Using the entries below, output each line exactly from the first through the one that contains "This is a report".

** Data extract follows **

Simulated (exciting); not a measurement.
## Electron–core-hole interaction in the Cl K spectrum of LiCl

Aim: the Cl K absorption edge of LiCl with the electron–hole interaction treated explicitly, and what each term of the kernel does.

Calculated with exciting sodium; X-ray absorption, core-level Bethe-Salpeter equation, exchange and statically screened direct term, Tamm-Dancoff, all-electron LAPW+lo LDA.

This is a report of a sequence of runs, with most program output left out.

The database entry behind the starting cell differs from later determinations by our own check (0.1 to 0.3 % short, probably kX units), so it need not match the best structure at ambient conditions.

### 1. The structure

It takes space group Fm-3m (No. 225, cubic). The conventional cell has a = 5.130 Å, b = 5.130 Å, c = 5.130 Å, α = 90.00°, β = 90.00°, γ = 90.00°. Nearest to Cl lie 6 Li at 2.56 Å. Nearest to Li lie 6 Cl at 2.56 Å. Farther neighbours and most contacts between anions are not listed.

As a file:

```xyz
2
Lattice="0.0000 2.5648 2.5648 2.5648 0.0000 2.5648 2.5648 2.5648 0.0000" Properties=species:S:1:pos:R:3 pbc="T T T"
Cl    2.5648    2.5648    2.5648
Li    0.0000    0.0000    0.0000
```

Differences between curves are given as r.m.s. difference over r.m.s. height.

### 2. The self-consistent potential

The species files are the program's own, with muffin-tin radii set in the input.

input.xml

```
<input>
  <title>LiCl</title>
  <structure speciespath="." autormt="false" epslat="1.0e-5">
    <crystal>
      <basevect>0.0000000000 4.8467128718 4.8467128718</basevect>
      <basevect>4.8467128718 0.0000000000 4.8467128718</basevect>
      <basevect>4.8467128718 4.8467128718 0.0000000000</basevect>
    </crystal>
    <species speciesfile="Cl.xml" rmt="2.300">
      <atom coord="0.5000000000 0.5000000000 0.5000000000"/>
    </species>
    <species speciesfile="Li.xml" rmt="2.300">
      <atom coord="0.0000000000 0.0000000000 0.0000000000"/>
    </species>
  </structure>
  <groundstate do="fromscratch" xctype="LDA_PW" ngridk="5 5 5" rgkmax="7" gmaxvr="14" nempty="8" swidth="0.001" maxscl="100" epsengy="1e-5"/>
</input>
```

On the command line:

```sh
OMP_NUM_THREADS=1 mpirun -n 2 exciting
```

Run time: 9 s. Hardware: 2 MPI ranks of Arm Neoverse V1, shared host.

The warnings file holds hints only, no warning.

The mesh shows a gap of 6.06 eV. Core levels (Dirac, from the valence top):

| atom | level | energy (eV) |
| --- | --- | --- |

** End of Data extract **

_Worked solution_
Simulated (exciting); not a measurement.
## Electron–core-hole interaction in the Cl K spectrum of LiCl

Aim: the Cl K absorption edge of LiCl with the electron–hole interaction treated explicitly, and what each term of the kernel does.

Calculated with exciting sodium; X-ray absorption, core-level Bethe-Salpeter equation, exchange and statically screened direct term, Tamm-Dancoff, all-electron LAPW+lo LDA.

This is a report of a sequence of runs, with most program output left out.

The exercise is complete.